Two lines below mark the span: the one containing "Adiabatic ignition" and the one containing "An adiabatic, constant-volume". Set down both, plus every line between, exactly as they stand, and nothing else.

▬▬▬

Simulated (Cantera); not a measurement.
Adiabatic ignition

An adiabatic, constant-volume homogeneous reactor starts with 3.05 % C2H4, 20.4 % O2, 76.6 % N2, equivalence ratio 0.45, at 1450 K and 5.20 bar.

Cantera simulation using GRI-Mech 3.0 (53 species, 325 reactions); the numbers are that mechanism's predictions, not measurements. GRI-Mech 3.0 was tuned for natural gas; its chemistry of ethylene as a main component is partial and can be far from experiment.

▬▬▬

> **Answer area**:
Adiabatic ignition

An adiabatic, constant-volume homogeneous reactor starts with 3.05 % C2H4, 20.4 % O2, 76.6 % N2, equivalence ratio 0.45, at 1450 K and 5.20 bar.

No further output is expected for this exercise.